## ASSIGNMENT
The records below must be duplicated exactly, character for character.

==*==

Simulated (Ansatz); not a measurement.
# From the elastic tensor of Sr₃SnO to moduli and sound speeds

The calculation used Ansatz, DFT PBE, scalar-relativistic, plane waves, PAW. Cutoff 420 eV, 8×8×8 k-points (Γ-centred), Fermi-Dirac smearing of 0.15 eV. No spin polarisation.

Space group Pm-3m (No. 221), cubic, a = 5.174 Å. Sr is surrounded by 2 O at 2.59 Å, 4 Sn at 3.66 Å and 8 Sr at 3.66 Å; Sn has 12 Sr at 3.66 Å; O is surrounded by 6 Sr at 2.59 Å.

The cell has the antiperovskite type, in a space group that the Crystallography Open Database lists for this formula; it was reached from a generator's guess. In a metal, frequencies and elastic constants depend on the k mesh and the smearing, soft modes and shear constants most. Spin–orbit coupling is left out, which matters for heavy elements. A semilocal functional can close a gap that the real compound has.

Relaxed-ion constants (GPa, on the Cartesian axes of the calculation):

==*==

## RESPONSE AREA
Simulated (Ansatz); not a measurement.
# From the elastic tensor of Sr₃SnO to moduli and sound speeds

The calculation used Ansatz, DFT PBE, scalar-relativistic, plane waves, PAW. Cutoff 420 eV, 8×8×8 k-points (Γ-centred), Fermi-Dirac smearing of 0.15 eV. No spin polarisation.

Space group Pm-3m (No. 221), cubic, a = 5.174 Å. Sr is surrounded by 2 O at 2.59 Å, 4 Sn at 3.66 Å and 8 Sr at 3.66 Å; Sn has 12 Sr at 3.66 Å; O is surrounded by 6 Sr at 2.59 Å.

The cell has the antiperovskite type, in a space group that the Crystallography Open Database lists for this formula; it was reached from a generator's guess. In a metal, frequencies and elastic constants depend on the k mesh and the smearing, soft modes and shear constants most. Spin–orbit coupling is left out, which matters for heavy elements. A semilocal functional can close a gap that the real compound has.

Relaxed-ion constants (GPa, on the Cartesian axes of the calculation):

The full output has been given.